▸ **Work item**
Lines below starting with the line with "(Nb_sv, Se, I)." and going on through the line with "Estimate the wall time of this run." must be output exactly; the rest of the records must be left out.

Provided information: Begin
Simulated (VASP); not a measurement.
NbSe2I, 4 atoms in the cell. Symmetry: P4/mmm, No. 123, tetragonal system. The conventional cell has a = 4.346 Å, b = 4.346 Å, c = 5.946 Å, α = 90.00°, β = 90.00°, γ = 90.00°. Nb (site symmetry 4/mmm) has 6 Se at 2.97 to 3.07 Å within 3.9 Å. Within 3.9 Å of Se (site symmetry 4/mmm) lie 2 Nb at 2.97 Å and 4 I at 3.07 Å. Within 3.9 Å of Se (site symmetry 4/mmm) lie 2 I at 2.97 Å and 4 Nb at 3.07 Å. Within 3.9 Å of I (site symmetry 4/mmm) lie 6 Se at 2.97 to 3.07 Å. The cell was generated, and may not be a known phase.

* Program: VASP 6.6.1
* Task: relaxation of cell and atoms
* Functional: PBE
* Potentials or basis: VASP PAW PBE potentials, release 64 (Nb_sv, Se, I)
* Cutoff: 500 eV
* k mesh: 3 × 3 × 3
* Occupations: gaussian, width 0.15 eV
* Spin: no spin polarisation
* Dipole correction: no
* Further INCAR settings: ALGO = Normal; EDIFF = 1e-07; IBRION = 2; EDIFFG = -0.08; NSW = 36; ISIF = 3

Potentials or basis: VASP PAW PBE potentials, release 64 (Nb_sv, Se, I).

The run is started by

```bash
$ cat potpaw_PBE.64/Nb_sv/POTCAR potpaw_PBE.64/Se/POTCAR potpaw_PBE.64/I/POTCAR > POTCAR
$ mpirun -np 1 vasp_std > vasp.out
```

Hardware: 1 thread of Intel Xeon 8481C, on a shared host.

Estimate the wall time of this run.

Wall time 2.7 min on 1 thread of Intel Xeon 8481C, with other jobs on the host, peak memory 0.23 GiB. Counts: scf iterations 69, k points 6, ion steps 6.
Provided information: End

▸ **Written answer**
Potentials or basis: VASP PAW PBE potentials, release 64 (Nb_sv, Se, I).

The run is started by

```bash
$ cat potpaw_PBE.64/Nb_sv/POTCAR potpaw_PBE.64/Se/POTCAR potpaw_PBE.64/I/POTCAR > POTCAR
$ mpirun -np 1 vasp_std > vasp.out
```

Hardware: 1 thread of Intel Xeon 8481C, on a shared host.

Estimate the wall time of this run.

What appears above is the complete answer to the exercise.